■ ■ ■ ■ ■ ■ ■

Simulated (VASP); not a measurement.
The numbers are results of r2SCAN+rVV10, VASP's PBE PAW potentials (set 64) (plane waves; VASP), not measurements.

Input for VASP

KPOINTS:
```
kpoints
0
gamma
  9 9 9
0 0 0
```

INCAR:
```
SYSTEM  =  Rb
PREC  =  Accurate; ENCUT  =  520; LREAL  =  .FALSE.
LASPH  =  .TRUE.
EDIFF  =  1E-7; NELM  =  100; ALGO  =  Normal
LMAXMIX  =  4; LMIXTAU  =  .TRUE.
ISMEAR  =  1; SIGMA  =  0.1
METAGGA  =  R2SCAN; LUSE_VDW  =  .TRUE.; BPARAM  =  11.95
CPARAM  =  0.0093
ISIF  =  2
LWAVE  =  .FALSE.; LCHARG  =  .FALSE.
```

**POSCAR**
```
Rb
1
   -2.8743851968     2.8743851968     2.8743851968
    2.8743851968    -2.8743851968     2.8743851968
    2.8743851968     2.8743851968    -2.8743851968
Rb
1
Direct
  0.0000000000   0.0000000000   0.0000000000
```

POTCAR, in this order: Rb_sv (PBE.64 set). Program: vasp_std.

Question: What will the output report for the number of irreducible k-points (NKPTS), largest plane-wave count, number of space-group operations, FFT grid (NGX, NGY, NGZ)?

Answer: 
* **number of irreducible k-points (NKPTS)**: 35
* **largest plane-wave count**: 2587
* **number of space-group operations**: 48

■ ■ ■ ■ ■ ■ ■

- _WORK INSTRUCTION_: The response must hold only the lines above from the line with "Question: What will" through the line with "plane-wave count**: 2587", each copied exactly, both ends kept.

- _WRITTEN ANSWER_:
Question: What will the output report for the number of irreducible k-points (NKPTS), largest plane-wave count, number of space-group operations, FFT grid (NGX, NGY, NGZ)?

Answer: 
* **number of irreducible k-points (NKPTS)**: 35
* **largest plane-wave count**: 2587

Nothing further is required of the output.